Assigned task:
All of the lines below should be output exactly as shown.

Input data:
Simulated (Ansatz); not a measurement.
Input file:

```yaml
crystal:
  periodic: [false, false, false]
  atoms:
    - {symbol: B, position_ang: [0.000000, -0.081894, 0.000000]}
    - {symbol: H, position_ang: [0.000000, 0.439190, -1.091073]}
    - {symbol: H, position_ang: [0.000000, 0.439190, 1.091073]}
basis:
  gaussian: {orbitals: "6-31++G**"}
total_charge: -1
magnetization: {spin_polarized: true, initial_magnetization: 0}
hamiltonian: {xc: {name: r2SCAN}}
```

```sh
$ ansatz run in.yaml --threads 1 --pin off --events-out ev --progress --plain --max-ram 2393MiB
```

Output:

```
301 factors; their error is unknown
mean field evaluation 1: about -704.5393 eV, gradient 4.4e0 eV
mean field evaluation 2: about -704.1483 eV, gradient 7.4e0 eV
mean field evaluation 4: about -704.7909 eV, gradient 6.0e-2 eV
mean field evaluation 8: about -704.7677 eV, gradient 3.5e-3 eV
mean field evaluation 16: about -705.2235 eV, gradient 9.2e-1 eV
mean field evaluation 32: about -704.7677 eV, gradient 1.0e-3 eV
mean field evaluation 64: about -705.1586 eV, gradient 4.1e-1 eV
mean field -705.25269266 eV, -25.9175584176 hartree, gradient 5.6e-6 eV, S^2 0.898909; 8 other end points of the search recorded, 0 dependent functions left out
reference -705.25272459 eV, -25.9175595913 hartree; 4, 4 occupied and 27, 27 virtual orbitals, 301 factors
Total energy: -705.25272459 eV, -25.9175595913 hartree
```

Exercise answer:
Simulated (Ansatz); not a measurement.
Input file:

```yaml
crystal:
  periodic: [false, false, false]
  atoms:
    - {symbol: B, position_ang: [0.000000, -0.081894, 0.000000]}
    - {symbol: H, position_ang: [0.000000, 0.439190, -1.091073]}
    - {symbol: H, position_ang: [0.000000, 0.439190, 1.091073]}
basis:
  gaussian: {orbitals: "6-31++G**"}
total_charge: -1
magnetization: {spin_polarized: true, initial_magnetization: 0}
hamiltonian: {xc: {name: r2SCAN}}
```

```sh
$ ansatz run in.yaml --threads 1 --pin off --events-out ev --progress --plain --max-ram 2393MiB
```

Output:

```
301 factors; their error is unknown
mean field evaluation 1: about -704.5393 eV, gradient 4.4e0 eV
mean field evaluation 2: about -704.1483 eV, gradient 7.4e0 eV
mean field evaluation 4: about -704.7909 eV, gradient 6.0e-2 eV
mean field evaluation 8: about -704.7677 eV, gradient 3.5e-3 eV
mean field evaluation 16: about -705.2235 eV, gradient 9.2e-1 eV
mean field evaluation 32: about -704.7677 eV, gradient 1.0e-3 eV
mean field evaluation 64: about -705.1586 eV, gradient 4.1e-1 eV
mean field -705.25269266 eV, -25.9175584176 hartree, gradient 5.6e-6 eV, S^2 0.898909; 8 other end points of the search recorded, 0 dependent functions left out
reference -705.25272459 eV, -25.9175595913 hartree; 4, 4 occupied and 27, 27 virtual orbitals, 301 factors
Total energy: -705.25272459 eV, -25.9175595913 hartree
```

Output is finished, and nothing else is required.